* Work request:
All of the data beneath this instruction is to be transcribed word for word.

——
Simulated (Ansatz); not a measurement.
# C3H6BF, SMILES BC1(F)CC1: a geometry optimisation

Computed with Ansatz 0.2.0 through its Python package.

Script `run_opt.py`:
——

* Reply:
Simulated (Ansatz); not a measurement.
# C3H6BF, SMILES BC1(F)CC1: a geometry optimisation

Computed with Ansatz 0.2.0 through its Python package.

Script `run_opt.py`:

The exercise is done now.